---------- Material supplied ----------

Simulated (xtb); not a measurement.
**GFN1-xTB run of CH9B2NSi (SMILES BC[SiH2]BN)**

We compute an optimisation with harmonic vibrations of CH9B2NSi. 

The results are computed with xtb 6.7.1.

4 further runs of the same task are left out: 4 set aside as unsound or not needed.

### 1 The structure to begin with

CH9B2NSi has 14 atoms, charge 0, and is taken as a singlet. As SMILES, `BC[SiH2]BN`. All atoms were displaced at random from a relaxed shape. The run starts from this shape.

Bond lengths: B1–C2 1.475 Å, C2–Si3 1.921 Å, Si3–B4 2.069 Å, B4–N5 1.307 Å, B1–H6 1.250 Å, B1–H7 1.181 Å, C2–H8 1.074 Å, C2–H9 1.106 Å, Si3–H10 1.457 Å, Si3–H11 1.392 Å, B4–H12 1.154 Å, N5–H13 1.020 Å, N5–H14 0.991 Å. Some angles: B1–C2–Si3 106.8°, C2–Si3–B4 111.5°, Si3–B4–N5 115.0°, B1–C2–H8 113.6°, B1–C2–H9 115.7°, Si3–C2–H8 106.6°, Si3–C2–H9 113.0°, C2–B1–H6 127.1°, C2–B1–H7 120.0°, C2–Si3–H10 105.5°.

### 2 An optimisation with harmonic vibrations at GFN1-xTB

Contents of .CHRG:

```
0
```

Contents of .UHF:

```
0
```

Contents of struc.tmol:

----------

Requirement - Write out the records above exactly, from the opening line to the line with "### 1 The structure to begin with", including both, with nothing added.

Task response -
Simulated (xtb); not a measurement.
**GFN1-xTB run of CH9B2NSi (SMILES BC[SiH2]BN)**

We compute an optimisation with harmonic vibrations of CH9B2NSi. 

The results are computed with xtb 6.7.1.

4 further runs of the same task are left out: 4 set aside as unsound or not needed.

### 1 The structure to begin with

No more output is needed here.